DATA SECTION:
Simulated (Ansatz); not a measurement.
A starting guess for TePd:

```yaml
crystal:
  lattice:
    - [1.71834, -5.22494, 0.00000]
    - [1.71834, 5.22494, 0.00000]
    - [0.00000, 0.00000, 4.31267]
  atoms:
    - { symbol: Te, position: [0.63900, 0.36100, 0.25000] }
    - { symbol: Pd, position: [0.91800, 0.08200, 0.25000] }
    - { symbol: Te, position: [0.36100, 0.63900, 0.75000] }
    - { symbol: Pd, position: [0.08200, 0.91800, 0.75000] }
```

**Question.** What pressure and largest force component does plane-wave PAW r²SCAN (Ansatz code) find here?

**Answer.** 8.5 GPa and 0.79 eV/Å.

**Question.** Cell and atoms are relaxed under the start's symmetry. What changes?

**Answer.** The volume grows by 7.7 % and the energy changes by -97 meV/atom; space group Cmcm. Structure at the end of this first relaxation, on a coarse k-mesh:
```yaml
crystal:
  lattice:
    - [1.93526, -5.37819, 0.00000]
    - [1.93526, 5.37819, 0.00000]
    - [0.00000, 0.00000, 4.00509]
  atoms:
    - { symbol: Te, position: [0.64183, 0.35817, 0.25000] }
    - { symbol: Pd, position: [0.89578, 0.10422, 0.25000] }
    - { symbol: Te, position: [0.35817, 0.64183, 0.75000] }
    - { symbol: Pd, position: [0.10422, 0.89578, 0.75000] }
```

WORK TASK:
Find "A starting guess" in the entries above and copy that whole line exactly, then each line after it through the line that contains "symmetry. What changes?".

TASK OUTPUT:
A starting guess for TePd:

```yaml
crystal:
  lattice:
    - [1.71834, -5.22494, 0.00000]
    - [1.71834, 5.22494, 0.00000]
    - [0.00000, 0.00000, 4.31267]
  atoms:
    - { symbol: Te, position: [0.63900, 0.36100, 0.25000] }
    - { symbol: Pd, position: [0.91800, 0.08200, 0.25000] }
    - { symbol: Te, position: [0.36100, 0.63900, 0.75000] }
    - { symbol: Pd, position: [0.08200, 0.91800, 0.75000] }
```

**Question.** What pressure and largest force component does plane-wave PAW r²SCAN (Ansatz code) find here?

**Answer.** 8.5 GPa and 0.79 eV/Å.

**Question.** Cell and atoms are relaxed under the start's symmetry. What changes?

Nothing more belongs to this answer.